Every record below is to be retyped exactly.

····················

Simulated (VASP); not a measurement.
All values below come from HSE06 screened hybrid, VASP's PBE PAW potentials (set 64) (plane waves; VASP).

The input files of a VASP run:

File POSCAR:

····················

Response area:
Simulated (VASP); not a measurement.
All values below come from HSE06 screened hybrid, VASP's PBE PAW potentials (set 64) (plane waves; VASP).

The input files of a VASP run:

File POSCAR:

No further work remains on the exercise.